* Work instruction: Return all the entries below exactly as they were given.

- - - - -
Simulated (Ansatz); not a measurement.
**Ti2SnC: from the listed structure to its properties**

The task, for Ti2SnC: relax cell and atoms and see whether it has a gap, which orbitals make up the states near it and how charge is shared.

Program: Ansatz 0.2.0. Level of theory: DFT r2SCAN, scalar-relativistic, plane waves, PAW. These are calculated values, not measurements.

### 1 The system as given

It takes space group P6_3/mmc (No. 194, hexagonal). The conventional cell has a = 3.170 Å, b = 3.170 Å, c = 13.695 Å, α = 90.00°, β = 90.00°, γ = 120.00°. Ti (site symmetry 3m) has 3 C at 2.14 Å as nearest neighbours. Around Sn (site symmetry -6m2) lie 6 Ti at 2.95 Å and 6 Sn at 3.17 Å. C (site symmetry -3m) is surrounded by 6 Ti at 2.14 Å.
- - - - -

* Response box:
Simulated (Ansatz); not a measurement.
**Ti2SnC: from the listed structure to its properties**

The task, for Ti2SnC: relax cell and atoms and see whether it has a gap, which orbitals make up the states near it and how charge is shared.

Program: Ansatz 0.2.0. Level of theory: DFT r2SCAN, scalar-relativistic, plane waves, PAW. These are calculated values, not measurements.

### 1 The system as given

It takes space group P6_3/mmc (No. 194, hexagonal). The conventional cell has a = 3.170 Å, b = 3.170 Å, c = 13.695 Å, α = 90.00°, β = 90.00°, γ = 120.00°. Ti (site symmetry 3m) has 3 C at 2.14 Å as nearest neighbours. Around Sn (site symmetry -6m2) lie 6 Ti at 2.95 Å and 6 Sn at 3.17 Å. C (site symmetry -3m) is surrounded by 6 Ti at 2.14 Å.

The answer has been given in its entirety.